» **Work instruction**: Your task is to copy the stretch of lines in the records below that begins with the line containing "- Valence electrons: 204" and ends with the line containing "B 1 | 3.47 |", exactly as written, with nothing added.

» **Data under study**:
Content starts
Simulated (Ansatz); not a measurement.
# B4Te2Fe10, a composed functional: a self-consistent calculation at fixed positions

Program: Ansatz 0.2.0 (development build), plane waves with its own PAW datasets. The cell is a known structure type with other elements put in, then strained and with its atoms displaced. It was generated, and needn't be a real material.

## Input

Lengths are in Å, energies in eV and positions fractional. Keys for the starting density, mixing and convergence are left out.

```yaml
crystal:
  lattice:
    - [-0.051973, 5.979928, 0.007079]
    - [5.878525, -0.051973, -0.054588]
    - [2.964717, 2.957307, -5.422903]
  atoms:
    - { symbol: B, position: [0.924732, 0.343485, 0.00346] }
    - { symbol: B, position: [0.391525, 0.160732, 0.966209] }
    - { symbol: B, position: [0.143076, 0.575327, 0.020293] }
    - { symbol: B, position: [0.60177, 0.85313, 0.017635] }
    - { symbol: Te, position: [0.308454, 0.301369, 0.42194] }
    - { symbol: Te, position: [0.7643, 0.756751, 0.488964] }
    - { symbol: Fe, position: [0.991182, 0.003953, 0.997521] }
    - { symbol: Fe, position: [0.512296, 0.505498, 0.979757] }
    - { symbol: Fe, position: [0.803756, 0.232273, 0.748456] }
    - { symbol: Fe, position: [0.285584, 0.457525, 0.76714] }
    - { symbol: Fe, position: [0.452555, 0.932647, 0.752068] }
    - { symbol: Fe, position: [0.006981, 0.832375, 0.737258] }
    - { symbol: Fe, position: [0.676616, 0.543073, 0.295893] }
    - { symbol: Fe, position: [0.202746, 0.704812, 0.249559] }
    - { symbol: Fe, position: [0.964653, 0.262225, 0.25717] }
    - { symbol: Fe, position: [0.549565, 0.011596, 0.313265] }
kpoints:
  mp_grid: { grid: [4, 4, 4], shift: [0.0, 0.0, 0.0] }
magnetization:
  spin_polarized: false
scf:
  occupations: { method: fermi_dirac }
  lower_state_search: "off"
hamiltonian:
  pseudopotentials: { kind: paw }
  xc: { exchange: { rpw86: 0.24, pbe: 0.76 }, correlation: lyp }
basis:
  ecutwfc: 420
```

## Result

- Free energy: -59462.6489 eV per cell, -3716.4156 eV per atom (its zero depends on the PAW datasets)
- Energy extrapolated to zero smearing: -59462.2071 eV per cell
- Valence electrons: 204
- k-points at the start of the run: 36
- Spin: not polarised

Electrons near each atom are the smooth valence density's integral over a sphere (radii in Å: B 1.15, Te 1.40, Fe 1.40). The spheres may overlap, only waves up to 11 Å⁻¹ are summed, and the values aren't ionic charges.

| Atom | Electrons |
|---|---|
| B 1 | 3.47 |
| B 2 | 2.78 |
Content ends

» **Exercise response**:
- Valence electrons: 204
- k-points at the start of the run: 36
- Spin: not polarised

Electrons near each atom are the smooth valence density's integral over a sphere (radii in Å: B 1.15, Te 1.40, Fe 1.40). The spheres may overlap, only waves up to 11 Å⁻¹ are summed, and the values aren't ionic charges.

| Atom | Electrons |
|---|---|
| B 1 | 3.47 |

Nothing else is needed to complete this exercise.